> [ASSIGNED TASK]
Begin at the line containing "Candidates compared on" in the data below and go on through the line containing "The yardstick is", repeating each line exactly; include both ends and no other line.

> [EXTRACTED MATERIAL]
>>

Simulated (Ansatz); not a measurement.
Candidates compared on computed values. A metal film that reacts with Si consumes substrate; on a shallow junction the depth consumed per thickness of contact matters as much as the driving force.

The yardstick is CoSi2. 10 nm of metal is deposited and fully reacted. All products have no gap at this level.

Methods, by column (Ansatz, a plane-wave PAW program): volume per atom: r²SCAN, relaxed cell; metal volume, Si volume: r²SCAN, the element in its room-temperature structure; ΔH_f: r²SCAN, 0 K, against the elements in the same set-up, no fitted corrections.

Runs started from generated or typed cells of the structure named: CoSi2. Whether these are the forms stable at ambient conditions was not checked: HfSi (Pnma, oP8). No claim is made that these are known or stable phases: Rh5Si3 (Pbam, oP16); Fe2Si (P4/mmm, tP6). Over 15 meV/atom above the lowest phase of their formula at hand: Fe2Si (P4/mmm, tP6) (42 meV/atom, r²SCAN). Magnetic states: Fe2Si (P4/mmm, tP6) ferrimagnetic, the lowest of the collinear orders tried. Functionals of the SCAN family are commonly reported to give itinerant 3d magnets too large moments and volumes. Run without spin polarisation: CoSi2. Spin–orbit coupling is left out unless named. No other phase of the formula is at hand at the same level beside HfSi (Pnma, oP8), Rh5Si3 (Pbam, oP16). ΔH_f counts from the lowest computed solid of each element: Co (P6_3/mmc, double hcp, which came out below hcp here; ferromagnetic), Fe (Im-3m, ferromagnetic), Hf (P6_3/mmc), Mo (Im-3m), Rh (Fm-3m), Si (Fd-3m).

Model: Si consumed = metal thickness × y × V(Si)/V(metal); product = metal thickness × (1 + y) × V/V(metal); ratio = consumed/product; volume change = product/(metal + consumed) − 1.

<<

> [WORKED SOLUTION]
Candidates compared on computed values. A metal film that reacts with Si consumes substrate; on a shallow junction the depth consumed per thickness of contact matters as much as the driving force.

The yardstick is CoSi2. 10 nm of metal is deposited and fully reacted. All products have no gap at this level.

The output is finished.